+++ Information given

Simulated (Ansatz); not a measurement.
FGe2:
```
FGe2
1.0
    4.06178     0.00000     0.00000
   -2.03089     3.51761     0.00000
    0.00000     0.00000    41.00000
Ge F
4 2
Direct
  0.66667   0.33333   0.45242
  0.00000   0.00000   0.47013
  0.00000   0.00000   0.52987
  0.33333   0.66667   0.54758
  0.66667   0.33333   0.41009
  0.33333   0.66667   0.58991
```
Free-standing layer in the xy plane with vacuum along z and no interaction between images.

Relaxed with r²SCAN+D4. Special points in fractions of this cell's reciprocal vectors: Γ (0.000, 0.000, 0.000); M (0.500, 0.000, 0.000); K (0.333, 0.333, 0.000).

++++++

Exercise – Each line above is to be reproduced exactly.

Written solution –
Simulated (Ansatz); not a measurement.
FGe2:
```
FGe2
1.0
    4.06178     0.00000     0.00000
   -2.03089     3.51761     0.00000
    0.00000     0.00000    41.00000
Ge F
4 2
Direct
  0.66667   0.33333   0.45242
  0.00000   0.00000   0.47013
  0.00000   0.00000   0.52987
  0.33333   0.66667   0.54758
  0.66667   0.33333   0.41009
  0.33333   0.66667   0.58991
```
Free-standing layer in the xy plane with vacuum along z and no interaction between images.

Relaxed with r²SCAN+D4. Special points in fractions of this cell's reciprocal vectors: Γ (0.000, 0.000, 0.000); M (0.500, 0.000, 0.000); K (0.333, 0.333, 0.000).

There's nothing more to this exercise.